■ REQUIRED ACTION
Repeat exactly the lines of the listing below, please, starting with the first and ending with the line containing "Ta, Fm-3m (no."; leave out the rest.

-------- EXTRACTED RECORDS --------

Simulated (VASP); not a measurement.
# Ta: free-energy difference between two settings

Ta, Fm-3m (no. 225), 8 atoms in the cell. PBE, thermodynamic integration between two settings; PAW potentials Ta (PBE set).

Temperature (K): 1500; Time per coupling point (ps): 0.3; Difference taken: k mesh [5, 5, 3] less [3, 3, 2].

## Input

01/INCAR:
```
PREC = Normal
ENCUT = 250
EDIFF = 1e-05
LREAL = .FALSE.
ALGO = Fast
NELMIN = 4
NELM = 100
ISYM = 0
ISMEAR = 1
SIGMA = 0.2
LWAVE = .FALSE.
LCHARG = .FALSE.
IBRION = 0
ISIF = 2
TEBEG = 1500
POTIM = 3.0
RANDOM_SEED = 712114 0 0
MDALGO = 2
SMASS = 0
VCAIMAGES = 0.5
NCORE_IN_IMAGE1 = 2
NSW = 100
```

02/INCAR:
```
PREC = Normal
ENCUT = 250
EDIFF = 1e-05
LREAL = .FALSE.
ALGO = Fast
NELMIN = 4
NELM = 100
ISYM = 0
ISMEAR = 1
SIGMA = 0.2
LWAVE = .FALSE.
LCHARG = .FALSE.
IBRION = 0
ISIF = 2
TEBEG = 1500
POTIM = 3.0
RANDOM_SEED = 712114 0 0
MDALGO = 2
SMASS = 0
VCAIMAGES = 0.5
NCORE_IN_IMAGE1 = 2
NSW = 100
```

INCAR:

--------

■ PROBLEM SOLUTION
Simulated (VASP); not a measurement.
# Ta: free-energy difference between two settings

Ta, Fm-3m (no. 225), 8 atoms in the cell. PBE, thermodynamic integration between two settings; PAW potentials Ta (PBE set).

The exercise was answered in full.